GIVEN DATA Block Start

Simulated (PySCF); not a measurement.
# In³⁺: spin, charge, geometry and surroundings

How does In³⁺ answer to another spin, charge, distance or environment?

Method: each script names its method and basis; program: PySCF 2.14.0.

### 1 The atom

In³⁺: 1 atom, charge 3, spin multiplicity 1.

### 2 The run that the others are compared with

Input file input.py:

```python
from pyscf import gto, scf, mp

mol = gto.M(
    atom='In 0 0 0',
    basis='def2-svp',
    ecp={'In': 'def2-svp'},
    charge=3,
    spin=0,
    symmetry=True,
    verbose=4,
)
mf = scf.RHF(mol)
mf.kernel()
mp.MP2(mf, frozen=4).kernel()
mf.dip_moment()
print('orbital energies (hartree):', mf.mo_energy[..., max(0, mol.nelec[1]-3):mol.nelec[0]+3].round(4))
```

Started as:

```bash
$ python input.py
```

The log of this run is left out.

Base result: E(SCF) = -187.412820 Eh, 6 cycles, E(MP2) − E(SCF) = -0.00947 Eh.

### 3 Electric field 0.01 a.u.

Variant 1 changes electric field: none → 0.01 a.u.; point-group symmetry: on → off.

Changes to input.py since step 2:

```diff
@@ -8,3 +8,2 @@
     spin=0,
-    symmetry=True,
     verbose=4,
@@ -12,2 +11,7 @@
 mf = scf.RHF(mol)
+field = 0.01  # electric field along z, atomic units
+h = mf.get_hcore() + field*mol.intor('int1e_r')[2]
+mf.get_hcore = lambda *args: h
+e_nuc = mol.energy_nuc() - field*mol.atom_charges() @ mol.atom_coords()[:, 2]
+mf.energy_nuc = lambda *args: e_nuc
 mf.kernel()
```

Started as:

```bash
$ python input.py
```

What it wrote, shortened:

GIVEN DATA Block End

Transcribe, word for word, the data above from its first line through the line with "### 1 The atom", and include nothing else.

* [PROBLEM SOLUTION]
Simulated (PySCF); not a measurement.
# In³⁺: spin, charge, geometry and surroundings

How does In³⁺ answer to another spin, charge, distance or environment?

Method: each script names its method and basis; program: PySCF 2.14.0.

### 1 The atom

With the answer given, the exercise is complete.